Brief →
Every line in the listing is to be echoed verbatim.

Entries shown →
++++++++++++++++++++
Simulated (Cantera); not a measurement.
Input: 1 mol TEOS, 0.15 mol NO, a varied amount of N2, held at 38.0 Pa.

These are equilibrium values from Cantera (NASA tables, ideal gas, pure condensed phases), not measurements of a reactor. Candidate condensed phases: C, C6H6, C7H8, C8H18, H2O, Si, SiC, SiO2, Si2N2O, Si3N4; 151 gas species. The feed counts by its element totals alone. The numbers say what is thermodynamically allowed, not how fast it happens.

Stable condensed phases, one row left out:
++++++++++++++++++++

Response →
Simulated (Cantera); not a measurement.
Input: 1 mol TEOS, 0.15 mol NO, a varied amount of N2, held at 38.0 Pa.

These are equilibrium values from Cantera (NASA tables, ideal gas, pure condensed phases), not measurements of a reactor. Candidate condensed phases: C, C6H6, C7H8, C8H18, H2O, Si, SiC, SiO2, Si2N2O, Si3N4; 151 gas species. The feed counts by its element totals alone. The numbers say what is thermodynamically allowed, not how fast it happens.

Stable condensed phases, one row left out:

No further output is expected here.